Extracted records:
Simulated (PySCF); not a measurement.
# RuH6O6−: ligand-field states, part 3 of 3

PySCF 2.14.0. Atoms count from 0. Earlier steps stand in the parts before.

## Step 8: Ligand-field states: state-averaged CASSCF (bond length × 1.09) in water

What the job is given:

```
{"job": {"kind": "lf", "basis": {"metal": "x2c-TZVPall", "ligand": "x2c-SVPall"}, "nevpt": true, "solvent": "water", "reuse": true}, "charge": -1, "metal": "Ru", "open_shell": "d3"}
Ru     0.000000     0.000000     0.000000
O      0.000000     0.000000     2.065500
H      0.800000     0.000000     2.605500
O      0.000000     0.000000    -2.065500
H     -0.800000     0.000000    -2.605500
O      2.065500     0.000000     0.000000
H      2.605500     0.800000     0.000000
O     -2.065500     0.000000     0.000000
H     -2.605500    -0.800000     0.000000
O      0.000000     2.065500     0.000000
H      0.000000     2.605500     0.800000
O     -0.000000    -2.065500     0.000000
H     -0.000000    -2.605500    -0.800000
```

Work item: Every entry, from first to last, is to be reproduced exactly.

Task response:
Simulated (PySCF); not a measurement.
# RuH6O6−: ligand-field states, part 3 of 3

PySCF 2.14.0. Atoms count from 0. Earlier steps stand in the parts before.

## Step 8: Ligand-field states: state-averaged CASSCF (bond length × 1.09) in water

What the job is given:

```
{"job": {"kind": "lf", "basis": {"metal": "x2c-TZVPall", "ligand": "x2c-SVPall"}, "nevpt": true, "solvent": "water", "reuse": true}, "charge": -1, "metal": "Ru", "open_shell": "d3"}
Ru     0.000000     0.000000     0.000000
O      0.000000     0.000000     2.065500
H      0.800000     0.000000     2.605500
O      0.000000     0.000000    -2.065500
H     -0.800000     0.000000    -2.605500
O      2.065500     0.000000     0.000000
H      2.605500     0.800000     0.000000
O     -2.065500     0.000000     0.000000
H     -2.605500    -0.800000     0.000000
O      0.000000     2.065500     0.000000
H      0.000000     2.605500     0.800000
O     -0.000000    -2.065500     0.000000
H     -0.000000    -2.605500    -0.800000
```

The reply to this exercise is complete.